• _LISTED ENTRIES_:
BEGIN

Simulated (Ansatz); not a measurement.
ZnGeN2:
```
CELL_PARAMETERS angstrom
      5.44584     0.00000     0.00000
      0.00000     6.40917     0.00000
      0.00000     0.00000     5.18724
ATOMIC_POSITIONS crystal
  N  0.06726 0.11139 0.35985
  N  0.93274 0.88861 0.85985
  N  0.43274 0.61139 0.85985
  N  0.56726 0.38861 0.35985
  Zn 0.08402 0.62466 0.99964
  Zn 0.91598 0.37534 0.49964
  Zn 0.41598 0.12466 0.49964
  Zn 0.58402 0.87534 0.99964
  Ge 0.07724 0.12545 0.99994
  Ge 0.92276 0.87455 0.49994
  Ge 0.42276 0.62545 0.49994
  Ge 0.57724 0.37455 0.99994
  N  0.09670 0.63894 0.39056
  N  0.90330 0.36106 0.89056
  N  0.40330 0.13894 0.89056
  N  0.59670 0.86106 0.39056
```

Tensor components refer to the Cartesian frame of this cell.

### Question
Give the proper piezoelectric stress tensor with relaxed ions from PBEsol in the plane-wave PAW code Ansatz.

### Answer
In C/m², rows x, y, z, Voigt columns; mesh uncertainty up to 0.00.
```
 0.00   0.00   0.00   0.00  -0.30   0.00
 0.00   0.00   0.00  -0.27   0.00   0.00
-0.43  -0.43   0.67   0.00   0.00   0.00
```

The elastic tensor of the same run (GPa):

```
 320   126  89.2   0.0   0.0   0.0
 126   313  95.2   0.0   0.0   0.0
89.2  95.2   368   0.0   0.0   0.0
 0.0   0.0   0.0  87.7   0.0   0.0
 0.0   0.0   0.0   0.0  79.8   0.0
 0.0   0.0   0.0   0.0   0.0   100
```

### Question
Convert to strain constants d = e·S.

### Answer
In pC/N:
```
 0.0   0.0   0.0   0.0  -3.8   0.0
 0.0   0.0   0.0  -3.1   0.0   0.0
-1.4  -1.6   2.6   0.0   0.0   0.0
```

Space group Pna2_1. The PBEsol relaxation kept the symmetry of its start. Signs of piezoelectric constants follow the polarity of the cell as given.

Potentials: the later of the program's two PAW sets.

END

• _WORK ITEM_:
Print, please, the lines above from the very first through the one that holds "Space group Pna2_1.", both included, word for word and with nothing else.

• _ANSWER BOX_:
Simulated (Ansatz); not a measurement.
ZnGeN2:
```
CELL_PARAMETERS angstrom
      5.44584     0.00000     0.00000
      0.00000     6.40917     0.00000
      0.00000     0.00000     5.18724
ATOMIC_POSITIONS crystal
  N  0.06726 0.11139 0.35985
  N  0.93274 0.88861 0.85985
  N  0.43274 0.61139 0.85985
  N  0.56726 0.38861 0.35985
  Zn 0.08402 0.62466 0.99964
  Zn 0.91598 0.37534 0.49964
  Zn 0.41598 0.12466 0.49964
  Zn 0.58402 0.87534 0.99964
  Ge 0.07724 0.12545 0.99994
  Ge 0.92276 0.87455 0.49994
  Ge 0.42276 0.62545 0.49994
  Ge 0.57724 0.37455 0.99994
  N  0.09670 0.63894 0.39056
  N  0.90330 0.36106 0.89056
  N  0.40330 0.13894 0.89056
  N  0.59670 0.86106 0.39056
```

Tensor components refer to the Cartesian frame of this cell.

### Question
Give the proper piezoelectric stress tensor with relaxed ions from PBEsol in the plane-wave PAW code Ansatz.

### Answer
In C/m², rows x, y, z, Voigt columns; mesh uncertainty up to 0.00.
```
 0.00   0.00   0.00   0.00  -0.30   0.00
 0.00   0.00   0.00  -0.27   0.00   0.00
-0.43  -0.43   0.67   0.00   0.00   0.00
```

The elastic tensor of the same run (GPa):

```
 320   126  89.2   0.0   0.0   0.0
 126   313  95.2   0.0   0.0   0.0
89.2  95.2   368   0.0   0.0   0.0
 0.0   0.0   0.0  87.7   0.0   0.0
 0.0   0.0   0.0   0.0  79.8   0.0
 0.0   0.0   0.0   0.0   0.0   100
```

### Question
Convert to strain constants d = e·S.

### Answer
In pC/N:
```
 0.0   0.0   0.0   0.0  -3.8   0.0
 0.0   0.0   0.0  -3.1   0.0   0.0
-1.4  -1.6   2.6   0.0   0.0   0.0
```

Space group Pna2_1. The PBEsol relaxation kept the symmetry of its start. Signs of piezoelectric constants follow the polarity of the cell as given.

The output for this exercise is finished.